• _WORK TASK_:
Through the line that contains "Neighbours after relaxation, in", return the data below exactly, starting at its first line; leave the rest out.

• _PROVIDED DATA_:
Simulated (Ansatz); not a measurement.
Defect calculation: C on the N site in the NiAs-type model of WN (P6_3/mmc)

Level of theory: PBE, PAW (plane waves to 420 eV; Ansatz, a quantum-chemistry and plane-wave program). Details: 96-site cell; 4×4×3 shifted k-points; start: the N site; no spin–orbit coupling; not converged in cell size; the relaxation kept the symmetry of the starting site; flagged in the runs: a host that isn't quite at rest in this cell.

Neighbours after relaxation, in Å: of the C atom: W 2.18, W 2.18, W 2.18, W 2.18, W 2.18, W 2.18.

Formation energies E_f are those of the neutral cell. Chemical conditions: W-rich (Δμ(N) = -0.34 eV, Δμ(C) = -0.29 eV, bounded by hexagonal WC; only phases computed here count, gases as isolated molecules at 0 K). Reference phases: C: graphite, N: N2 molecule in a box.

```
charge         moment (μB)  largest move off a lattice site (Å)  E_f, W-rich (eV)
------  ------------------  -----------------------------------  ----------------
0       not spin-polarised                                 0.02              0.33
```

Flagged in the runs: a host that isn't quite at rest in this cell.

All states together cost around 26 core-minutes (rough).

• _TASK RESULT_:
Simulated (Ansatz); not a measurement.
Defect calculation: C on the N site in the NiAs-type model of WN (P6_3/mmc)

Level of theory: PBE, PAW (plane waves to 420 eV; Ansatz, a quantum-chemistry and plane-wave program). Details: 96-site cell; 4×4×3 shifted k-points; start: the N site; no spin–orbit coupling; not converged in cell size; the relaxation kept the symmetry of the starting site; flagged in the runs: a host that isn't quite at rest in this cell.

Neighbours after relaxation, in Å: of the C atom: W 2.18, W 2.18, W 2.18, W 2.18, W 2.18, W 2.18.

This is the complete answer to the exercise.